WORK REQUEST: All lines before the one containing "Basis cc-pVDZ; Ansatz", plus that line itself, are to be printed exactly as they appear below.

(DATA LISTING Opens)

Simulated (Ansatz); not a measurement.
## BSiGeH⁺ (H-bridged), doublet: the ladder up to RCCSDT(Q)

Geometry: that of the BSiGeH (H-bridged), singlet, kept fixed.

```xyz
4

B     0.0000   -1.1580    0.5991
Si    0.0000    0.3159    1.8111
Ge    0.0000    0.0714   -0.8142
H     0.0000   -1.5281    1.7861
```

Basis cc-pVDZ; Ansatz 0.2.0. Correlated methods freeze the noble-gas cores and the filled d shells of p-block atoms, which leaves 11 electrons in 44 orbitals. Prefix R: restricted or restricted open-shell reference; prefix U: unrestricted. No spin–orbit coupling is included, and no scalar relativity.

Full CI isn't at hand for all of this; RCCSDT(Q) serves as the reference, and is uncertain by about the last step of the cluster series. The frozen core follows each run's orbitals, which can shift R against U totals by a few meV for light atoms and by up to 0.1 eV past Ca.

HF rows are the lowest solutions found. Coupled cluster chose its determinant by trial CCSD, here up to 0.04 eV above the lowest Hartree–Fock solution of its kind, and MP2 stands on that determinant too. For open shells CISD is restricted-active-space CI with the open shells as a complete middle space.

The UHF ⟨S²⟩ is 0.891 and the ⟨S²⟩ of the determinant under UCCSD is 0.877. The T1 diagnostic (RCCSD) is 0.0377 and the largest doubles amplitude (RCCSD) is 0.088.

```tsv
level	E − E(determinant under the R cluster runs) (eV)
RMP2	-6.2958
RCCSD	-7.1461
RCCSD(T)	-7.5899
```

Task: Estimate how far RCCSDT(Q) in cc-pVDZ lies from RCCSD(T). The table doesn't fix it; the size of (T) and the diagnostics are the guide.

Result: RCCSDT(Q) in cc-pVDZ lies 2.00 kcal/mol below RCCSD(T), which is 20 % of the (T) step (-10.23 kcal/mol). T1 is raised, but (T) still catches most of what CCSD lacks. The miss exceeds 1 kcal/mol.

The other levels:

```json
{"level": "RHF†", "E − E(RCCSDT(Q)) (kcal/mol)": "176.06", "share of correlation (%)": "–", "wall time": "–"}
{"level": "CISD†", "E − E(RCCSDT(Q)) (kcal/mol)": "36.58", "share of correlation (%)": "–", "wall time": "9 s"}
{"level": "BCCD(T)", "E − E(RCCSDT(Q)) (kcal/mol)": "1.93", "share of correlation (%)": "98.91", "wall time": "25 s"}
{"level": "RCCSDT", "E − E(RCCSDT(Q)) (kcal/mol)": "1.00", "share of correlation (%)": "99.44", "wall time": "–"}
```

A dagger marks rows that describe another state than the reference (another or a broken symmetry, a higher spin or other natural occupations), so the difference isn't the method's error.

(DATA LISTING Closes)

TASK ANSWER:
Simulated (Ansatz); not a measurement.
## BSiGeH⁺ (H-bridged), doublet: the ladder up to RCCSDT(Q)

Geometry: that of the BSiGeH (H-bridged), singlet, kept fixed.

```xyz
4

B     0.0000   -1.1580    0.5991
Si    0.0000    0.3159    1.8111
Ge    0.0000    0.0714   -0.8142
H     0.0000   -1.5281    1.7861
```

Basis cc-pVDZ; Ansatz 0.2.0. Correlated methods freeze the noble-gas cores and the filled d shells of p-block atoms, which leaves 11 electrons in 44 orbitals. Prefix R: restricted or restricted open-shell reference; prefix U: unrestricted. No spin–orbit coupling is included, and no scalar relativity.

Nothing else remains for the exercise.